Information provided:
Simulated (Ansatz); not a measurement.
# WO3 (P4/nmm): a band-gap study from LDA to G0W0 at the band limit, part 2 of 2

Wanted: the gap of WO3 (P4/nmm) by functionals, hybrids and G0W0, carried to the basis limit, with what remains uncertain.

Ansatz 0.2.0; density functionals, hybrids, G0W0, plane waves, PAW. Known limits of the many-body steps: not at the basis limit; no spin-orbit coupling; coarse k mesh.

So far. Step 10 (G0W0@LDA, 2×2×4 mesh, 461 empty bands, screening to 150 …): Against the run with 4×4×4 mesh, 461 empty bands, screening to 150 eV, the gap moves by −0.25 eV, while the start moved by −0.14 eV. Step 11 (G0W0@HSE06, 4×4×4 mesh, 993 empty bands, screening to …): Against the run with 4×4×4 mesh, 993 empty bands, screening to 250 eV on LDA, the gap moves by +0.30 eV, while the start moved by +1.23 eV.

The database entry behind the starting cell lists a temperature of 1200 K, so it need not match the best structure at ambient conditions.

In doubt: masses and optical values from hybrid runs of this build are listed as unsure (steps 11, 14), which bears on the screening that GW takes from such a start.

Work task: Please restate, word for word, the lines of the entries that run from the first line through the one holding "The database entry", and add nothing.

Problem solution:
Simulated (Ansatz); not a measurement.
# WO3 (P4/nmm): a band-gap study from LDA to G0W0 at the band limit, part 2 of 2

Wanted: the gap of WO3 (P4/nmm) by functionals, hybrids and G0W0, carried to the basis limit, with what remains uncertain.

Ansatz 0.2.0; density functionals, hybrids, G0W0, plane waves, PAW. Known limits of the many-body steps: not at the basis limit; no spin-orbit coupling; coarse k mesh.

So far. Step 10 (G0W0@LDA, 2×2×4 mesh, 461 empty bands, screening to 150 …): Against the run with 4×4×4 mesh, 461 empty bands, screening to 150 eV, the gap moves by −0.25 eV, while the start moved by −0.14 eV. Step 11 (G0W0@HSE06, 4×4×4 mesh, 993 empty bands, screening to …): Against the run with 4×4×4 mesh, 993 empty bands, screening to 250 eV on LDA, the gap moves by +0.30 eV, while the start moved by +1.23 eV.

The database entry behind the starting cell lists a temperature of 1200 K, so it need not match the best structure at ambient conditions.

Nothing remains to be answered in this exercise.